MATERIAL SUPPLIED:
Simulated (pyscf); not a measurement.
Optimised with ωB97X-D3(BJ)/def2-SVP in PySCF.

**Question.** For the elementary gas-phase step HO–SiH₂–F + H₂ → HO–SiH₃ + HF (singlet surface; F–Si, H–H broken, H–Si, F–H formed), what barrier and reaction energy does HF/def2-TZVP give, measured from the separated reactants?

WORK INSTRUCTION: Restate the material word for word, keeping every line intact.

REPLY:
Simulated (pyscf); not a measurement.
Optimised with ωB97X-D3(BJ)/def2-SVP in PySCF.

**Question.** For the elementary gas-phase step HO–SiH₂–F + H₂ → HO–SiH₃ + HF (singlet surface; F–Si, H–H broken, H–Si, F–H formed), what barrier and reaction energy does HF/def2-TZVP give, measured from the separated reactants?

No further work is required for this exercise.